# Work order:
Could you return all of the records exactly as they stand?

*** Supplied information ***
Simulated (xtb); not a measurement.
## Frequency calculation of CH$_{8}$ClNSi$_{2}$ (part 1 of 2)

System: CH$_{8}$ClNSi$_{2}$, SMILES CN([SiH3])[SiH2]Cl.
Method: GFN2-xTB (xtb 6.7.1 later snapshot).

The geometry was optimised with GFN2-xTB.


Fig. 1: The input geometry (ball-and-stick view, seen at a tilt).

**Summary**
*** End of Supplied information ***

# Task answer:
Simulated (xtb); not a measurement.
## Frequency calculation of CH$_{8}$ClNSi$_{2}$ (part 1 of 2)

System: CH$_{8}$ClNSi$_{2}$, SMILES CN([SiH3])[SiH2]Cl.
Method: GFN2-xTB (xtb 6.7.1 later snapshot).

The geometry was optimised with GFN2-xTB.


Fig. 1: The input geometry (ball-and-stick view, seen at a tilt).

**Summary**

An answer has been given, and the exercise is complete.